• _Assignment_: Nothing should be output except the lines from the top of the material below through the line that contains "# O6TaYCs2, a", each exactly as written.

[[ Available data, beginning ]]

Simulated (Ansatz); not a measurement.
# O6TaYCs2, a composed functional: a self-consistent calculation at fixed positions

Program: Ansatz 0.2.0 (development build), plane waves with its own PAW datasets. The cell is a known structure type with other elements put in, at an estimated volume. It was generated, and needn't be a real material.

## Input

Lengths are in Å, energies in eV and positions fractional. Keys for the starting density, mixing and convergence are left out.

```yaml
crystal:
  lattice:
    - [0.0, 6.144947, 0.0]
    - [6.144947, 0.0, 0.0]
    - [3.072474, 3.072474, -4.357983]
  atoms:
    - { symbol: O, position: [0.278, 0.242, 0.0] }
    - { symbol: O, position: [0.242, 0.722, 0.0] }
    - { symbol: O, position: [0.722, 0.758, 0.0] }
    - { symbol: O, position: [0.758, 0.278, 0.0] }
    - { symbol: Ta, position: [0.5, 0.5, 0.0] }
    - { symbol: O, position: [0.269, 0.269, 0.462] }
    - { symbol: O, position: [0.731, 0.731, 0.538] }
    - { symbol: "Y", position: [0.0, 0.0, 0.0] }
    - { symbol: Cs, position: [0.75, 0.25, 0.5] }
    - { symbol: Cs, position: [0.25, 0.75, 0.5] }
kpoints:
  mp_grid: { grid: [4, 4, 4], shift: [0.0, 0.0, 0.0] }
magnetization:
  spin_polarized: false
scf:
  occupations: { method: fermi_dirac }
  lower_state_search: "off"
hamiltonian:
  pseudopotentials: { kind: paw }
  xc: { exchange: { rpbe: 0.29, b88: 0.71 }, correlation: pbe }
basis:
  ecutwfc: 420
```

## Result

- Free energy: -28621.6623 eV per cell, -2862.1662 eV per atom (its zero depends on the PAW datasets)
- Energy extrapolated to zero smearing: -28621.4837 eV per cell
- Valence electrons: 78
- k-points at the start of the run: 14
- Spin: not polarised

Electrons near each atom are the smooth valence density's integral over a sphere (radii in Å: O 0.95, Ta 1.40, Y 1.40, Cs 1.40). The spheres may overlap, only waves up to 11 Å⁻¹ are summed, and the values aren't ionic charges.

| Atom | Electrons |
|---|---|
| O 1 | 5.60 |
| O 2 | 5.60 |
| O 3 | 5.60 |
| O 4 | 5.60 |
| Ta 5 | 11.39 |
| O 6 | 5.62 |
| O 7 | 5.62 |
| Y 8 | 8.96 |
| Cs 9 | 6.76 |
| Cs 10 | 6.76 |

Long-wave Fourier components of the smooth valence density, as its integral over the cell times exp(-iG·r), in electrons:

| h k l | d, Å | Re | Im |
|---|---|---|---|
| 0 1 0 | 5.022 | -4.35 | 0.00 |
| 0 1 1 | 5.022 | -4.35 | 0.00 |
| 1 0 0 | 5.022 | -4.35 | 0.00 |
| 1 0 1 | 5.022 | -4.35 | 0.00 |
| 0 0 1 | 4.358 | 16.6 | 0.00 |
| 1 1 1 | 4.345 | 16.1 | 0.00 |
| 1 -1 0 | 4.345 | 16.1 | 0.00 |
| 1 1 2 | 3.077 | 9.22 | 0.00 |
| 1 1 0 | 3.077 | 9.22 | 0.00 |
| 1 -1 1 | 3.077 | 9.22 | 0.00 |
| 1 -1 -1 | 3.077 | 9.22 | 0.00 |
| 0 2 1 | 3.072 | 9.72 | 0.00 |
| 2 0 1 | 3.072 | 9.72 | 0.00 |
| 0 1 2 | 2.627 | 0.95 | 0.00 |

[[ Available data, end ]]

• _Solution_:
Simulated (Ansatz); not a measurement.
# O6TaYCs2, a composed functional: a self-consistent calculation at fixed positions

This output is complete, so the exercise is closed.